[REQUIRED ACTION]
Could the data underneath be repeated exactly, in full?

MATERIAL SHOWN Block Start

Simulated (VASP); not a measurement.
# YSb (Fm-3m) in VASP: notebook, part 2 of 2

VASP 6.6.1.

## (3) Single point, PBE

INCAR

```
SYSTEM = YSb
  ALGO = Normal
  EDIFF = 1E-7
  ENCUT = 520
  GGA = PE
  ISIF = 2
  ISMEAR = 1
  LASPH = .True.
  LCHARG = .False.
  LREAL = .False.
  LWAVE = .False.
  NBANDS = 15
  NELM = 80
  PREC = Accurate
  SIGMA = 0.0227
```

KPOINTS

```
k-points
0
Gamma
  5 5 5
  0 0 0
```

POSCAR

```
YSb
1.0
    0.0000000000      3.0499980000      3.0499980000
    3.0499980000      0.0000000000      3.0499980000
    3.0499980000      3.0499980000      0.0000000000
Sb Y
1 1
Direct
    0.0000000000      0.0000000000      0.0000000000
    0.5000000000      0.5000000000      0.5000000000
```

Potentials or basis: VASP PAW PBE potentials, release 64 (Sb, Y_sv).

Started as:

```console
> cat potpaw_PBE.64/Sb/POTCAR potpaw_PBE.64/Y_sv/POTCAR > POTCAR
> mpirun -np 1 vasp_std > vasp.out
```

MATERIAL SHOWN Block End

[EXERCISE ANSWER]
Simulated (VASP); not a measurement.
# YSb (Fm-3m) in VASP: notebook, part 2 of 2

VASP 6.6.1.

## (3) Single point, PBE

INCAR

```
SYSTEM = YSb
  ALGO = Normal
  EDIFF = 1E-7
  ENCUT = 520
  GGA = PE
  ISIF = 2
  ISMEAR = 1
  LASPH = .True.
  LCHARG = .False.
  LREAL = .False.
  LWAVE = .False.
  NBANDS = 15
  NELM = 80
  PREC = Accurate
  SIGMA = 0.0227
```

KPOINTS

```
k-points
0
Gamma
  5 5 5
  0 0 0
```

POSCAR

```
YSb
1.0
    0.0000000000      3.0499980000      3.0499980000
    3.0499980000      0.0000000000      3.0499980000
    3.0499980000      3.0499980000      0.0000000000
Sb Y
1 1
Direct
    0.0000000000      0.0000000000      0.0000000000
    0.5000000000      0.5000000000      0.5000000000
```

Potentials or basis: VASP PAW PBE potentials, release 64 (Sb, Y_sv).

Started as:

```console
> cat potpaw_PBE.64/Sb/POTCAR potpaw_PBE.64/Y_sv/POTCAR > POTCAR
> mpirun -np 1 vasp_std > vasp.out
```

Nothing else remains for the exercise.